SOURCE DATA:
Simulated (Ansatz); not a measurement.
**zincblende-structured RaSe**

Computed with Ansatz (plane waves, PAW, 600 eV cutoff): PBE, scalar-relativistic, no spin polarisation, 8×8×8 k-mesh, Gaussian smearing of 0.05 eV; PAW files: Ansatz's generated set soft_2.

WORK TASK:
Set down the full listing. Keep every line exact.

RESPONSE BOX:
Simulated (Ansatz); not a measurement.
**zincblende-structured RaSe**

Computed with Ansatz (plane waves, PAW, 600 eV cutoff): PBE, scalar-relativistic, no spin polarisation, 8×8×8 k-mesh, Gaussian smearing of 0.05 eV; PAW files: Ansatz's generated set soft_2.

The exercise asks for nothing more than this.